[ASSIGNED TASK]:
Transcribe the listing in full. Keep every line exactly as it stands.

[DATA SUPPLIED]:
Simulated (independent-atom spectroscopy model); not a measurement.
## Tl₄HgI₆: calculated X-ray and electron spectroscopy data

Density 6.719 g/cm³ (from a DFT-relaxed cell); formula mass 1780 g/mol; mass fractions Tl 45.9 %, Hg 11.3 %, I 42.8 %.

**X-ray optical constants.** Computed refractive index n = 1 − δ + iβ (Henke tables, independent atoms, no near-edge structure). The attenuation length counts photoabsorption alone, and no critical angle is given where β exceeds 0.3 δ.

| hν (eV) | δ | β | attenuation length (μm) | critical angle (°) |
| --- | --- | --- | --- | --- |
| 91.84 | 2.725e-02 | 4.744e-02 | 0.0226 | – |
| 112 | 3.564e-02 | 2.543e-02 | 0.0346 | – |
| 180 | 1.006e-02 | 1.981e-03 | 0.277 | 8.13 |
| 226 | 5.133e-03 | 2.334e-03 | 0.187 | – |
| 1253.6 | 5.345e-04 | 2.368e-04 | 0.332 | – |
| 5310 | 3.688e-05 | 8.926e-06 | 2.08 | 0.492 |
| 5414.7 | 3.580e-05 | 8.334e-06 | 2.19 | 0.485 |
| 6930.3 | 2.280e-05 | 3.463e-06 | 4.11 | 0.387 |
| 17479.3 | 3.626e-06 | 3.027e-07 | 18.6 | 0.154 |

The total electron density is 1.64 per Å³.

[YOUR SOLUTION]:
Simulated (independent-atom spectroscopy model); not a measurement.
## Tl₄HgI₆: calculated X-ray and electron spectroscopy data

Density 6.719 g/cm³ (from a DFT-relaxed cell); formula mass 1780 g/mol; mass fractions Tl 45.9 %, Hg 11.3 %, I 42.8 %.

**X-ray optical constants.** Computed refractive index n = 1 − δ + iβ (Henke tables, independent atoms, no near-edge structure). The attenuation length counts photoabsorption alone, and no critical angle is given where β exceeds 0.3 δ.

| hν (eV) | δ | β | attenuation length (μm) | critical angle (°) |
| --- | --- | --- | --- | --- |
| 91.84 | 2.725e-02 | 4.744e-02 | 0.0226 | – |
| 112 | 3.564e-02 | 2.543e-02 | 0.0346 | – |
| 180 | 1.006e-02 | 1.981e-03 | 0.277 | 8.13 |
| 226 | 5.133e-03 | 2.334e-03 | 0.187 | – |
| 1253.6 | 5.345e-04 | 2.368e-04 | 0.332 | – |
| 5310 | 3.688e-05 | 8.926e-06 | 2.08 | 0.492 |
| 5414.7 | 3.580e-05 | 8.334e-06 | 2.19 | 0.485 |
| 6930.3 | 2.280e-05 | 3.463e-06 | 4.11 | 0.387 |
| 17479.3 | 3.626e-06 | 3.027e-07 | 18.6 | 0.154 |

The total electron density is 1.64 per Å³.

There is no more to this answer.